Assigned task
The listing that follows is to be output in full and without change.

Recorded information
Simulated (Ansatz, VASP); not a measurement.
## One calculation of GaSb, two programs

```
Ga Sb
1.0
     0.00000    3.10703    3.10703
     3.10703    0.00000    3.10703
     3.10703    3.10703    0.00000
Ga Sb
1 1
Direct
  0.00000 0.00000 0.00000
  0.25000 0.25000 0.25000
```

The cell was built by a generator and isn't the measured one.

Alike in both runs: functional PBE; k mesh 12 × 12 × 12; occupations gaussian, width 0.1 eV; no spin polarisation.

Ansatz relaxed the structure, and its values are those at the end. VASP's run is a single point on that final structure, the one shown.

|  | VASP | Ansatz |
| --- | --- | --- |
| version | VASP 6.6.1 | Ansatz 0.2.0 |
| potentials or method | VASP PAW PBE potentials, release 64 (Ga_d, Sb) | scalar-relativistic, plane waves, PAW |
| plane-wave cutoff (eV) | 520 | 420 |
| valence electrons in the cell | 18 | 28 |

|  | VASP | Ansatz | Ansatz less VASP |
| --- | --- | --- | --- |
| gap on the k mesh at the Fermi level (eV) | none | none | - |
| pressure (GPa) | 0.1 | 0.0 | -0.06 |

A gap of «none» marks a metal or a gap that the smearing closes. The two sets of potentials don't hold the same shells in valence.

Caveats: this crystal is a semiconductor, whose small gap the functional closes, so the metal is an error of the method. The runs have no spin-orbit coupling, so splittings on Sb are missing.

Expected answer
Simulated (Ansatz, VASP); not a measurement.
## One calculation of GaSb, two programs

```
Ga Sb
1.0
     0.00000    3.10703    3.10703
     3.10703    0.00000    3.10703
     3.10703    3.10703    0.00000
Ga Sb
1 1
Direct
  0.00000 0.00000 0.00000
  0.25000 0.25000 0.25000
```

The cell was built by a generator and isn't the measured one.

Alike in both runs: functional PBE; k mesh 12 × 12 × 12; occupations gaussian, width 0.1 eV; no spin polarisation.

Ansatz relaxed the structure, and its values are those at the end. VASP's run is a single point on that final structure, the one shown.

|  | VASP | Ansatz |
| --- | --- | --- |
| version | VASP 6.6.1 | Ansatz 0.2.0 |
| potentials or method | VASP PAW PBE potentials, release 64 (Ga_d, Sb) | scalar-relativistic, plane waves, PAW |
| plane-wave cutoff (eV) | 520 | 420 |
| valence electrons in the cell | 18 | 28 |

|  | VASP | Ansatz | Ansatz less VASP |
| --- | --- | --- | --- |
| gap on the k mesh at the Fermi level (eV) | none | none | - |
| pressure (GPa) | 0.1 | 0.0 | -0.06 |

A gap of «none» marks a metal or a gap that the smearing closes. The two sets of potentials don't hold the same shells in valence.

Caveats: this crystal is a semiconductor, whose small gap the functional closes, so the metal is an error of the method. The runs have no spin-orbit coupling, so splittings on Sb are missing.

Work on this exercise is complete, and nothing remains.